WORK ITEM ▸
Keeping each line intact, print the whole listing.

————————
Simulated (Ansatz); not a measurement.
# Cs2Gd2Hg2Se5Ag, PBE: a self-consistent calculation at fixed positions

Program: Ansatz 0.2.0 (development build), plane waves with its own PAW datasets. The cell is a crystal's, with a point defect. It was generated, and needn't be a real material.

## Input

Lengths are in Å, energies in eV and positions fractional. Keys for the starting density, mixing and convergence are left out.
————————

WRITTEN SOLUTION ▸
Simulated (Ansatz); not a measurement.
# Cs2Gd2Hg2Se5Ag, PBE: a self-consistent calculation at fixed positions

Program: Ansatz 0.2.0 (development build), plane waves with its own PAW datasets. The cell is a crystal's, with a point defect. It was generated, and needn't be a real material.

## Input

Lengths are in Å, energies in eV and positions fractional. Keys for the starting density, mixing and convergence are left out.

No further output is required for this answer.